DATA UNDER STUDY:
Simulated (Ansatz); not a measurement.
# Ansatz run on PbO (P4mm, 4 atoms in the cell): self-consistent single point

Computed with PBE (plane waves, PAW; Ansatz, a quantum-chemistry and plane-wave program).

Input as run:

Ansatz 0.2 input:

WORK TASK:
Output all of the material exactly as written.

ANSWER SPACE:
Simulated (Ansatz); not a measurement.
# Ansatz run on PbO (P4mm, 4 atoms in the cell): self-consistent single point

Computed with PBE (plane waves, PAW; Ansatz, a quantum-chemistry and plane-wave program).

Input as run:

Ansatz 0.2 input:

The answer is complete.